*****

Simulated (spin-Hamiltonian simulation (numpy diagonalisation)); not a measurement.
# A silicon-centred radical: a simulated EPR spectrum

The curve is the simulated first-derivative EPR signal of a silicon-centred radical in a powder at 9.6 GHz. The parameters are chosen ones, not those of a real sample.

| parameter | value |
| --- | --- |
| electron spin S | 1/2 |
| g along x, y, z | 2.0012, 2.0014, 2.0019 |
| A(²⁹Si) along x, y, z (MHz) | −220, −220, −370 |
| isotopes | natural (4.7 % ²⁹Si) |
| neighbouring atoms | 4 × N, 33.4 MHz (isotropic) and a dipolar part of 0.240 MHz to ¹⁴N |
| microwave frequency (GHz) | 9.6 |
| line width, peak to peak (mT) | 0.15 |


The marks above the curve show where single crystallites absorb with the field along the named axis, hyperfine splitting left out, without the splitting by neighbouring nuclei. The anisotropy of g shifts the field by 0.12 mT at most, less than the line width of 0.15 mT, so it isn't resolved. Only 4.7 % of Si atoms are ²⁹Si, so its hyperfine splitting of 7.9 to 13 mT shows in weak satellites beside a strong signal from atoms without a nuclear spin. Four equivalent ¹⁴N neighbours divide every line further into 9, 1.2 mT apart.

*****

Requirement |
Print the entries above exactly as they were written, down to the last line.

Worked solution |
Simulated (spin-Hamiltonian simulation (numpy diagonalisation)); not a measurement.
# A silicon-centred radical: a simulated EPR spectrum

The curve is the simulated first-derivative EPR signal of a silicon-centred radical in a powder at 9.6 GHz. The parameters are chosen ones, not those of a real sample.

| parameter | value |
| --- | --- |
| electron spin S | 1/2 |
| g along x, y, z | 2.0012, 2.0014, 2.0019 |
| A(²⁹Si) along x, y, z (MHz) | −220, −220, −370 |
| isotopes | natural (4.7 % ²⁹Si) |
| neighbouring atoms | 4 × N, 33.4 MHz (isotropic) and a dipolar part of 0.240 MHz to ¹⁴N |
| microwave frequency (GHz) | 9.6 |
| line width, peak to peak (mT) | 0.15 |


The marks above the curve show where single crystallites absorb with the field along the named axis, hyperfine splitting left out, without the splitting by neighbouring nuclei. The anisotropy of g shifts the field by 0.12 mT at most, less than the line width of 0.15 mT, so it isn't resolved. Only 4.7 % of Si atoms are ²⁹Si, so its hyperfine splitting of 7.9 to 13 mT shows in weak satellites beside a strong signal from atoms without a nuclear spin. Four equivalent ¹⁴N neighbours divide every line further into 9, 1.2 mT apart.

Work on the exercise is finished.